## Work order
Transcribe the following records in full, exactly as shown.

======

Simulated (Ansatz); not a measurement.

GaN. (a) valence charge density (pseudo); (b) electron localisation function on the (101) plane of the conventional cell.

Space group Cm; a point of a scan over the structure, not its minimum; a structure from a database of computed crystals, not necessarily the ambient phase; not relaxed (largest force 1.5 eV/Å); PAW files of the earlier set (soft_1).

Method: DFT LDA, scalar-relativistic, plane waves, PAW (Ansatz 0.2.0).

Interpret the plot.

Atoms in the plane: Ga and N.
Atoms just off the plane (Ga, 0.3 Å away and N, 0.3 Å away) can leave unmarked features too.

======

## Exercise answer
Simulated (Ansatz); not a measurement.

GaN. (a) valence charge density (pseudo); (b) electron localisation function on the (101) plane of the conventional cell.

Space group Cm; a point of a scan over the structure, not its minimum; a structure from a database of computed crystals, not necessarily the ambient phase; not relaxed (largest force 1.5 eV/Å); PAW files of the earlier set (soft_1).

Method: DFT LDA, scalar-relativistic, plane waves, PAW (Ansatz 0.2.0).

Interpret the plot.

Atoms in the plane: Ga and N.
Atoms just off the plane (Ga, 0.3 Å away and N, 0.3 Å away) can leave unmarked features too.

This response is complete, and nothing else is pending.